**Assigned task**
Please give back, word for word, each line from the start of the entries through the one in which "Q: How do the" is found.

**Data provided**
++++
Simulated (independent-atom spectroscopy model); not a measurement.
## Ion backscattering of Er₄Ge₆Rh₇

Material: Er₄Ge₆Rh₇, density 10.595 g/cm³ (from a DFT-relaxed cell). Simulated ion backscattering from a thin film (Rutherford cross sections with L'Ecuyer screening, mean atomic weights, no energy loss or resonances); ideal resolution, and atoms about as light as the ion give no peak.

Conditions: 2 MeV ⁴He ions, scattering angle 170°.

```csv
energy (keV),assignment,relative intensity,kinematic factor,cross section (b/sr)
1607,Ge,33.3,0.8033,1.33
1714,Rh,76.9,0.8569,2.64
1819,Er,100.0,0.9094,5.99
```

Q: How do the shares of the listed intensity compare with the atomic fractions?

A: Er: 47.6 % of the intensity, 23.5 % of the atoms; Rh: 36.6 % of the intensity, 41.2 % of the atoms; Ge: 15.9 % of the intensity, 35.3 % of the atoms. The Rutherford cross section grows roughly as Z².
++++

**Exercise answer**
Simulated (independent-atom spectroscopy model); not a measurement.
## Ion backscattering of Er₄Ge₆Rh₇

Material: Er₄Ge₆Rh₇, density 10.595 g/cm³ (from a DFT-relaxed cell). Simulated ion backscattering from a thin film (Rutherford cross sections with L'Ecuyer screening, mean atomic weights, no energy loss or resonances); ideal resolution, and atoms about as light as the ion give no peak.

Conditions: 2 MeV ⁴He ions, scattering angle 170°.

```csv
energy (keV),assignment,relative intensity,kinematic factor,cross section (b/sr)
1607,Ge,33.3,0.8033,1.33
1714,Rh,76.9,0.8569,2.64
1819,Er,100.0,0.9094,5.99
```

Q: How do the shares of the listed intensity compare with the atomic fractions?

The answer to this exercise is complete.